--- Work order ---
What do the lines say, reproduced word for word, from the first of the entries below through the line bearing "# ZrB2 (P6/mmm): energy"?

--- Provided information ---
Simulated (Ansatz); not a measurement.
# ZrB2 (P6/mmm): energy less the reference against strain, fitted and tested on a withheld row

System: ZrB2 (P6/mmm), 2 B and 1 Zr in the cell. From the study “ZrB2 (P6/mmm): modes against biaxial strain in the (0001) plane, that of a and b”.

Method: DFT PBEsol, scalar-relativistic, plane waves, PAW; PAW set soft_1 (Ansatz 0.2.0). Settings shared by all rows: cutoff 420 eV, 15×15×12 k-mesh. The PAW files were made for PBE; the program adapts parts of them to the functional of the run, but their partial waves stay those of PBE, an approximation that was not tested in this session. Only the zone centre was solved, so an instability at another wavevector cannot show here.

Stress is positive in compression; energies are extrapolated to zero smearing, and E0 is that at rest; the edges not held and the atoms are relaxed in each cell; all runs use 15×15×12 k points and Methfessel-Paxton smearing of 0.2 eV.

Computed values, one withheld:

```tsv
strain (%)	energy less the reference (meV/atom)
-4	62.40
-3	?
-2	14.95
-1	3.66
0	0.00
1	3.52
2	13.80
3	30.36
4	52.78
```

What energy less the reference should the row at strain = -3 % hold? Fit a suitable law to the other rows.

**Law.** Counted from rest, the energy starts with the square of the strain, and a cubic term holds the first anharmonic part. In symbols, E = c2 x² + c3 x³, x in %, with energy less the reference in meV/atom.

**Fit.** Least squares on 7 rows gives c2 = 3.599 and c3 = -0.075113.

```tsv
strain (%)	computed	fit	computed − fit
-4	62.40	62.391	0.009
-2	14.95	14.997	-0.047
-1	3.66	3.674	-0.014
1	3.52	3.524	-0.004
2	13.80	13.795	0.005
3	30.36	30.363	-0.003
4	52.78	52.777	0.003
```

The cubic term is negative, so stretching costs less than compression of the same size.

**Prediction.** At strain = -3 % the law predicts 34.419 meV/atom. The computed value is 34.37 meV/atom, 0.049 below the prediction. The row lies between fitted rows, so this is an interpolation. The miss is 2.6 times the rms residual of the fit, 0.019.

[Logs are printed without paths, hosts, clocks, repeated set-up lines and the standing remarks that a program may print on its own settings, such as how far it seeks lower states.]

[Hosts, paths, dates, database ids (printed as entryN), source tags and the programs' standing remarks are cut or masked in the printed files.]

--- Worked solution ---
Simulated (Ansatz); not a measurement.
# ZrB2 (P6/mmm): energy less the reference against strain, fitted and tested on a withheld row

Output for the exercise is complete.